Extracted records:
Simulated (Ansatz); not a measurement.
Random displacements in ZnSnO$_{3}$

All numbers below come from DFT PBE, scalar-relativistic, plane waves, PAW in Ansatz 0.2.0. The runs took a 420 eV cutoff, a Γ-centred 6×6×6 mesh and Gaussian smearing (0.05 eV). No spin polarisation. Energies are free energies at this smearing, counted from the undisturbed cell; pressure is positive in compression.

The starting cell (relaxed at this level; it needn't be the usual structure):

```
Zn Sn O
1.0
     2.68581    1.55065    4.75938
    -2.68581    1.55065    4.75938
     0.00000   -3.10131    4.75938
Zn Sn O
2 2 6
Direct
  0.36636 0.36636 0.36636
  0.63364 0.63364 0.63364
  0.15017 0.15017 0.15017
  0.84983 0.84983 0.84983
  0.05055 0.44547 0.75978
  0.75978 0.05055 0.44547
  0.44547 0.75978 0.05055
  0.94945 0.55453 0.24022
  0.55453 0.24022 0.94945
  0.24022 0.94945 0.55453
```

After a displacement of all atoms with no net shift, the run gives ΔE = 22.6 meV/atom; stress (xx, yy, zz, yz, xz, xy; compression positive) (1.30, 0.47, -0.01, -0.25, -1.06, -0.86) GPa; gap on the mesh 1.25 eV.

Assigned task: Transcribe each entry verbatim, leaving none out.

Answer section:
Simulated (Ansatz); not a measurement.
Random displacements in ZnSnO$_{3}$

All numbers below come from DFT PBE, scalar-relativistic, plane waves, PAW in Ansatz 0.2.0. The runs took a 420 eV cutoff, a Γ-centred 6×6×6 mesh and Gaussian smearing (0.05 eV). No spin polarisation. Energies are free energies at this smearing, counted from the undisturbed cell; pressure is positive in compression.

The starting cell (relaxed at this level; it needn't be the usual structure):

```
Zn Sn O
1.0
     2.68581    1.55065    4.75938
    -2.68581    1.55065    4.75938
     0.00000   -3.10131    4.75938
Zn Sn O
2 2 6
Direct
  0.36636 0.36636 0.36636
  0.63364 0.63364 0.63364
  0.15017 0.15017 0.15017
  0.84983 0.84983 0.84983
  0.05055 0.44547 0.75978
  0.75978 0.05055 0.44547
  0.44547 0.75978 0.05055
  0.94945 0.55453 0.24022
  0.55453 0.24022 0.94945
  0.24022 0.94945 0.55453
```

After a displacement of all atoms with no net shift, the run gives ΔE = 22.6 meV/atom; stress (xx, yy, zz, yz, xz, xy; compression positive) (1.30, 0.47, -0.01, -0.25, -1.06, -0.86) GPa; gap on the mesh 1.25 eV.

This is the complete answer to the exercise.